*** Information ***

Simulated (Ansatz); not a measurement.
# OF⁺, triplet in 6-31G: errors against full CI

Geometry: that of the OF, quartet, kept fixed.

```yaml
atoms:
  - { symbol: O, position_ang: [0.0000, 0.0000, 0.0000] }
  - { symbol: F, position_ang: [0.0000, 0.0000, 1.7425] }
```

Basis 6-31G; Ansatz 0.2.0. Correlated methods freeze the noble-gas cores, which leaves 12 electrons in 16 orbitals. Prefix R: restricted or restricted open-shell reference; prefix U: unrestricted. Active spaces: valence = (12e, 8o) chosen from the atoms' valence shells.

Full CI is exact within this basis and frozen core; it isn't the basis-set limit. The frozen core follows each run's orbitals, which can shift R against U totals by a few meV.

*** End of Information ***

Work request
Every entry shown above should be written out again without a single difference.

Your response
Simulated (Ansatz); not a measurement.
# OF⁺, triplet in 6-31G: errors against full CI

Geometry: that of the OF, quartet, kept fixed.

```yaml
atoms:
  - { symbol: O, position_ang: [0.0000, 0.0000, 0.0000] }
  - { symbol: F, position_ang: [0.0000, 0.0000, 1.7425] }
```

Basis 6-31G; Ansatz 0.2.0. Correlated methods freeze the noble-gas cores, which leaves 12 electrons in 16 orbitals. Prefix R: restricted or restricted open-shell reference; prefix U: unrestricted. Active spaces: valence = (12e, 8o) chosen from the atoms' valence shells.

Full CI is exact within this basis and frozen core; it isn't the basis-set limit. The frozen core follows each run's orbitals, which can shift R against U totals by a few meV.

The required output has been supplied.